** Opening Data to examine block **

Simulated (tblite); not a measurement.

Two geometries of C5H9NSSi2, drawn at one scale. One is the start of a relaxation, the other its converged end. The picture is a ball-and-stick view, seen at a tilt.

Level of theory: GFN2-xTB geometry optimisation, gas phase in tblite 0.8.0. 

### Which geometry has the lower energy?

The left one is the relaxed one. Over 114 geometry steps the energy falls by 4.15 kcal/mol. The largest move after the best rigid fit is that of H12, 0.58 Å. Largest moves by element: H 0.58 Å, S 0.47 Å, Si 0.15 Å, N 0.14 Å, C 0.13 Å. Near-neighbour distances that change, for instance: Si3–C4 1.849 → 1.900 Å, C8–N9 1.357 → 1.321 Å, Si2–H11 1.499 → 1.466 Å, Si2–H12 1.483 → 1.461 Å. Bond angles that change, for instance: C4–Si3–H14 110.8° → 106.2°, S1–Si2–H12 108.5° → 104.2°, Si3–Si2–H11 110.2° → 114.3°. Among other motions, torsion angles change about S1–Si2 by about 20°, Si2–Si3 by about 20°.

** Closing Data to examine block **

▸ Work request
Your reply should hold only the lines from the first line of the records through the one with "### Which geometry has the lower energy?", reproduced word for word.

▸ Exercise answer
Simulated (tblite); not a measurement.

Two geometries of C5H9NSSi2, drawn at one scale. One is the start of a relaxation, the other its converged end. The picture is a ball-and-stick view, seen at a tilt.

Level of theory: GFN2-xTB geometry optimisation, gas phase in tblite 0.8.0. 

### Which geometry has the lower energy?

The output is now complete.